______

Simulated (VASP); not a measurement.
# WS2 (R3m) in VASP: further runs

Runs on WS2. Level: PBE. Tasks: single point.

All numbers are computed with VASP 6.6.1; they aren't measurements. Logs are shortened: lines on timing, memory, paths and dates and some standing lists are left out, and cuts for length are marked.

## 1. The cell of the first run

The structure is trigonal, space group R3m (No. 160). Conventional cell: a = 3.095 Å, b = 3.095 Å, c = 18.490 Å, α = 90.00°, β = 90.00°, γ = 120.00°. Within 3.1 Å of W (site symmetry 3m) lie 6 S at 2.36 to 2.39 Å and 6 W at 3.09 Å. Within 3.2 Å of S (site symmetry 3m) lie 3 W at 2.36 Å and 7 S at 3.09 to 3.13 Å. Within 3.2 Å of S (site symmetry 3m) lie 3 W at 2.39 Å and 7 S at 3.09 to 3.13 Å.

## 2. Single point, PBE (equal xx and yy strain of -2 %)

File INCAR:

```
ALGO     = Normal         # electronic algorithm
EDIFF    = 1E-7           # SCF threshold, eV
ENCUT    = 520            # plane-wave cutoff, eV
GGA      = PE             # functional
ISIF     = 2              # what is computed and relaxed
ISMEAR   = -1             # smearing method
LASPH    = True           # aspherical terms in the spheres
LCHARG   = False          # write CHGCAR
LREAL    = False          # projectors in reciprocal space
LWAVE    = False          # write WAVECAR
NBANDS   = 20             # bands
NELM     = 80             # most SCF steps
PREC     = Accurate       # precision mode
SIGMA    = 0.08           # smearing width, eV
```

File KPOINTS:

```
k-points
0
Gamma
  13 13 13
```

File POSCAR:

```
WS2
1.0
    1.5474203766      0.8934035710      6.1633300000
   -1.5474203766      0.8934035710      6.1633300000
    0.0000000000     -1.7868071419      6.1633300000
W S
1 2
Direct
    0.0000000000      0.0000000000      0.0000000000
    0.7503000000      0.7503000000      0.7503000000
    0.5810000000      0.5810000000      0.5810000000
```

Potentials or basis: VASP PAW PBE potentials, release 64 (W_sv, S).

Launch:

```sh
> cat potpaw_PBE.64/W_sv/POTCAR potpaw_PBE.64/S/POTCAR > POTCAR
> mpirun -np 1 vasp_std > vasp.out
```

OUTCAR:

______

Copy word for word the stretch of entries above from the line that has "# WS2 (R3m) in VASP: further runs" through the line that has "All numbers are", both ends included, and nothing outside it.

§ **TASK RESULT**:
# WS2 (R3m) in VASP: further runs

Runs on WS2. Level: PBE. Tasks: single point.

All numbers are computed with VASP 6.6.1; they aren't measurements. Logs are shortened: lines on timing, memory, paths and dates and some standing lists are left out, and cuts for length are marked.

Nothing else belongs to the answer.